### Assigned task:
Could every entry be set down once more, exactly as given?

### Data under study:
====
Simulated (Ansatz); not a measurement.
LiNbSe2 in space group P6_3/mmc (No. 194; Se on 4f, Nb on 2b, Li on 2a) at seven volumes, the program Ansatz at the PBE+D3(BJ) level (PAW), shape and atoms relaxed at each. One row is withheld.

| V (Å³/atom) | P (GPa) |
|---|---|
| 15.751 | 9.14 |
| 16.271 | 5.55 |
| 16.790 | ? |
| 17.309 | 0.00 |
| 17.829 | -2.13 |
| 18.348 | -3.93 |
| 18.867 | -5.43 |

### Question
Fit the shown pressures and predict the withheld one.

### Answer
====

### Exercise response:
Simulated (Ansatz); not a measurement.
LiNbSe2 in space group P6_3/mmc (No. 194; Se on 4f, Nb on 2b, Li on 2a) at seven volumes, the program Ansatz at the PBE+D3(BJ) level (PAW), shape and atoms relaxed at each. One row is withheld.

| V (Å³/atom) | P (GPa) |
|---|---|
| 15.751 | 9.14 |
| 16.271 | 5.55 |
| 16.790 | ? |
| 17.309 | 0.00 |
| 17.829 | -2.13 |
| 18.348 | -3.93 |
| 18.867 | -5.43 |

### Question
Fit the shown pressures and predict the withheld one.

### Answer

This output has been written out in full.